*** DATA SECTION ***

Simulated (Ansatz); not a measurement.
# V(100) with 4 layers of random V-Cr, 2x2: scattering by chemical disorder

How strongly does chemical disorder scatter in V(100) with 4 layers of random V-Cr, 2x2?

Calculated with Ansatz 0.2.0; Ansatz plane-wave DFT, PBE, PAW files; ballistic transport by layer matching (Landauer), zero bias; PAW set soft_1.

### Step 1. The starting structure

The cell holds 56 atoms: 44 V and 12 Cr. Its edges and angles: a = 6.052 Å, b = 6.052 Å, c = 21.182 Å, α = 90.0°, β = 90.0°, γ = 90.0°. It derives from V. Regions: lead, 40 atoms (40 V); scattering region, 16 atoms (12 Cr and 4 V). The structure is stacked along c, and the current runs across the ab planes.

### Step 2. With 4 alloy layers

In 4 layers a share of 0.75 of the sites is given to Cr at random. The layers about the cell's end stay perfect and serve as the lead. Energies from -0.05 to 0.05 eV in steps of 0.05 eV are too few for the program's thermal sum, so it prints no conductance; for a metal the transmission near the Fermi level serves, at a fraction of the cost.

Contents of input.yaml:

*** End of DATA SECTION ***

= WORK ORDER =
Go back to the start of the listing above. Reproduce each line exactly, ending with the line that contains "In 4 layers".

= RESULT =
Simulated (Ansatz); not a measurement.
# V(100) with 4 layers of random V-Cr, 2x2: scattering by chemical disorder

How strongly does chemical disorder scatter in V(100) with 4 layers of random V-Cr, 2x2?

Calculated with Ansatz 0.2.0; Ansatz plane-wave DFT, PBE, PAW files; ballistic transport by layer matching (Landauer), zero bias; PAW set soft_1.

### Step 1. The starting structure

The cell holds 56 atoms: 44 V and 12 Cr. Its edges and angles: a = 6.052 Å, b = 6.052 Å, c = 21.182 Å, α = 90.0°, β = 90.0°, γ = 90.0°. It derives from V. Regions: lead, 40 atoms (40 V); scattering region, 16 atoms (12 Cr and 4 V). The structure is stacked along c, and the current runs across the ab planes.

### Step 2. With 4 alloy layers

In 4 layers a share of 0.75 of the sites is given to Cr at random. The layers about the cell's end stay perfect and serve as the lead. Energies from -0.05 to 0.05 eV in steps of 0.05 eV are too few for the program's thermal sum, so it prints no conductance; for a metal the transmission near the Fermi level serves, at a fraction of the cost.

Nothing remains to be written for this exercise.